DATA SECTION -
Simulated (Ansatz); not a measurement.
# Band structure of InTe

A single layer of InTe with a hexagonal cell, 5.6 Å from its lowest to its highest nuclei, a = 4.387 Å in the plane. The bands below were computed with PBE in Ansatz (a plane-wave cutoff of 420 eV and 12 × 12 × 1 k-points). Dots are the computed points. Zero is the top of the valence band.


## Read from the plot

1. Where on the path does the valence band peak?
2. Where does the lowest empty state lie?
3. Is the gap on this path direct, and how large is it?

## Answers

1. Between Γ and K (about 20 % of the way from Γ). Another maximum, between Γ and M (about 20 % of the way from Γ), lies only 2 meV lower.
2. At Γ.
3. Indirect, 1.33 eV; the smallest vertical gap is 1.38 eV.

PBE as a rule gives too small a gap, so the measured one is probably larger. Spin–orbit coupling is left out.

WORK ORDER - What you return must be the lines above that run from the line with "3. Is the gap" to the line with "3. Indirect, 1.33", inclusive, each copied exactly.

RESPONSE AREA -
3. Is the gap on this path direct, and how large is it?

## Answers

1. Between Γ and K (about 20 % of the way from Γ). Another maximum, between Γ and M (about 20 % of the way from Γ), lies only 2 meV lower.
2. At Γ.
3. Indirect, 1.33 eV; the smallest vertical gap is 1.38 eV.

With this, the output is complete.